- _SOURCE MATERIAL_
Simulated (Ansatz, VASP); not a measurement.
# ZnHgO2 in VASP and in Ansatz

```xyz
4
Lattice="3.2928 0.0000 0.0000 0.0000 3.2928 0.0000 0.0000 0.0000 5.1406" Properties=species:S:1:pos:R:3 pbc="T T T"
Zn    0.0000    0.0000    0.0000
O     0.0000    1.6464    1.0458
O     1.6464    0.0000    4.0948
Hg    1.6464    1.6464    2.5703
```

- _ACTION ITEM_
The records above are to be restated word for word, in full.

- _EXERCISE OUTPUT_
Simulated (Ansatz, VASP); not a measurement.
# ZnHgO2 in VASP and in Ansatz

```xyz
4
Lattice="3.2928 0.0000 0.0000 0.0000 3.2928 0.0000 0.0000 0.0000 5.1406" Properties=species:S:1:pos:R:3 pbc="T T T"
Zn    0.0000    0.0000    0.0000
O     0.0000    1.6464    1.0458
O     1.6464    0.0000    4.0948
Hg    1.6464    1.6464    2.5703
```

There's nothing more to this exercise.